RECORD SET:
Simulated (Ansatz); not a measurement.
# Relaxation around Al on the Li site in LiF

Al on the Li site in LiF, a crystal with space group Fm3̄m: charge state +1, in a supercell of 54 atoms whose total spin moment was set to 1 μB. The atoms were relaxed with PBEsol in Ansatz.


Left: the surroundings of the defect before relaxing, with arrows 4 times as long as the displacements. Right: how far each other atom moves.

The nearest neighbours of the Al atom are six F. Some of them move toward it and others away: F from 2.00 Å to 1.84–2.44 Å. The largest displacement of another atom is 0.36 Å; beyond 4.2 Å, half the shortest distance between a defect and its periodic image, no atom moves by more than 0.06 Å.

WORK TASK: Retyping the data above exactly and in full is the task.

EXERCISE RESPONSE:
Simulated (Ansatz); not a measurement.
# Relaxation around Al on the Li site in LiF

Al on the Li site in LiF, a crystal with space group Fm3̄m: charge state +1, in a supercell of 54 atoms whose total spin moment was set to 1 μB. The atoms were relaxed with PBEsol in Ansatz.


Left: the surroundings of the defect before relaxing, with arrows 4 times as long as the displacements. Right: how far each other atom moves.

The nearest neighbours of the Al atom are six F. Some of them move toward it and others away: F from 2.00 Å to 1.84–2.44 Å. The largest displacement of another atom is 0.36 Å; beyond 4.2 Å, half the shortest distance between a defect and its periodic image, no atom moves by more than 0.06 Å.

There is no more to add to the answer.